Exercise. Below is a listing. Output every line of it exactly.

───── Data under study ─────

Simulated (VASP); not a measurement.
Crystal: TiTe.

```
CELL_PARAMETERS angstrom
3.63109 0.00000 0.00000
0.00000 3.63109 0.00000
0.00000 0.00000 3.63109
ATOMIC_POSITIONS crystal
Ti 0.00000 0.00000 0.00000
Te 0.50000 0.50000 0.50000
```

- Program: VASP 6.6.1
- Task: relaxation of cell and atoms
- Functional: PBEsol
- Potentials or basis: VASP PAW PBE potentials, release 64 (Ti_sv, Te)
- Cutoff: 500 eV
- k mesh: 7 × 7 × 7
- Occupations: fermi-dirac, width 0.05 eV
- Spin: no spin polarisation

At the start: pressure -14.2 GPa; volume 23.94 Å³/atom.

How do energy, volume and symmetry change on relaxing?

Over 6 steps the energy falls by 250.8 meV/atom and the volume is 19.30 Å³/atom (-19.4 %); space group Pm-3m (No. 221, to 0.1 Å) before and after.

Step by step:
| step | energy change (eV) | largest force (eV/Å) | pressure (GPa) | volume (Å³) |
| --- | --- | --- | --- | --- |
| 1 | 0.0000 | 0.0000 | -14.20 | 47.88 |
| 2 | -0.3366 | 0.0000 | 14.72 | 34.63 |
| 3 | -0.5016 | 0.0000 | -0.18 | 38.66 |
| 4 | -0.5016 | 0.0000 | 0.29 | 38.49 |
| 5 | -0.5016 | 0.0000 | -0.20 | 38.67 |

─────

Response area.
Simulated (VASP); not a measurement.
Crystal: TiTe.

```
CELL_PARAMETERS angstrom
3.63109 0.00000 0.00000
0.00000 3.63109 0.00000
0.00000 0.00000 3.63109
ATOMIC_POSITIONS crystal
Ti 0.00000 0.00000 0.00000
Te 0.50000 0.50000 0.50000
```

- Program: VASP 6.6.1
- Task: relaxation of cell and atoms
- Functional: PBEsol
- Potentials or basis: VASP PAW PBE potentials, release 64 (Ti_sv, Te)
- Cutoff: 500 eV
- k mesh: 7 × 7 × 7
- Occupations: fermi-dirac, width 0.05 eV
- Spin: no spin polarisation

At the start: pressure -14.2 GPa; volume 23.94 Å³/atom.

How do energy, volume and symmetry change on relaxing?

Over 6 steps the energy falls by 250.8 meV/atom and the volume is 19.30 Å³/atom (-19.4 %); space group Pm-3m (No. 221, to 0.1 Å) before and after.

Step by step:
| step | energy change (eV) | largest force (eV/Å) | pressure (GPa) | volume (Å³) |
| --- | --- | --- | --- | --- |
| 1 | 0.0000 | 0.0000 | -14.20 | 47.88 |
| 2 | -0.3366 | 0.0000 | 14.72 | 34.63 |
| 3 | -0.5016 | 0.0000 | -0.18 | 38.66 |
| 4 | -0.5016 | 0.0000 | 0.29 | 38.49 |
| 5 | -0.5016 | 0.0000 | -0.20 | 38.67 |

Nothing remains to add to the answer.